* Work item
The full set of entries below must be returned exactly as shown.

* Recorded information
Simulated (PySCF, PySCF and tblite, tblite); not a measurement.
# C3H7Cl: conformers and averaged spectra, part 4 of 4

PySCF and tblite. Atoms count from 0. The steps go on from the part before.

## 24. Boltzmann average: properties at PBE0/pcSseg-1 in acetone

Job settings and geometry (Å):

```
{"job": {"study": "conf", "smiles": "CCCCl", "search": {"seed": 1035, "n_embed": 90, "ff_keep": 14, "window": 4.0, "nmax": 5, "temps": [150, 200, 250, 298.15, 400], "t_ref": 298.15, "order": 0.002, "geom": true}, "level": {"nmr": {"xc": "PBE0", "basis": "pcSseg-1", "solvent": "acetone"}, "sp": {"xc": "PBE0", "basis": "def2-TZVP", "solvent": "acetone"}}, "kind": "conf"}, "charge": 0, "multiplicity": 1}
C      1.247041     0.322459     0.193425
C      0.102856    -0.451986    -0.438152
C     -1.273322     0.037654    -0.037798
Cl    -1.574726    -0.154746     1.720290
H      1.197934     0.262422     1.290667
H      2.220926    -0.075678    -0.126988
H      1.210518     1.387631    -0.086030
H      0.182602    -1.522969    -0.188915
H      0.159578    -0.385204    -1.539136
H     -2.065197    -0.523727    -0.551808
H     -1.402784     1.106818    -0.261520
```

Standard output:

* Exercise response
Simulated (PySCF, PySCF and tblite, tblite); not a measurement.
# C3H7Cl: conformers and averaged spectra, part 4 of 4

PySCF and tblite. Atoms count from 0. The steps go on from the part before.

## 24. Boltzmann average: properties at PBE0/pcSseg-1 in acetone

Job settings and geometry (Å):

```
{"job": {"study": "conf", "smiles": "CCCCl", "search": {"seed": 1035, "n_embed": 90, "ff_keep": 14, "window": 4.0, "nmax": 5, "temps": [150, 200, 250, 298.15, 400], "t_ref": 298.15, "order": 0.002, "geom": true}, "level": {"nmr": {"xc": "PBE0", "basis": "pcSseg-1", "solvent": "acetone"}, "sp": {"xc": "PBE0", "basis": "def2-TZVP", "solvent": "acetone"}}, "kind": "conf"}, "charge": 0, "multiplicity": 1}
C      1.247041     0.322459     0.193425
C      0.102856    -0.451986    -0.438152
C     -1.273322     0.037654    -0.037798
Cl    -1.574726    -0.154746     1.720290
H      1.197934     0.262422     1.290667
H      2.220926    -0.075678    -0.126988
H      1.210518     1.387631    -0.086030
H      0.182602    -1.522969    -0.188915
H      0.159578    -0.385204    -1.539136
H     -2.065197    -0.523727    -0.551808
H     -1.402784     1.106818    -0.261520
```

Standard output:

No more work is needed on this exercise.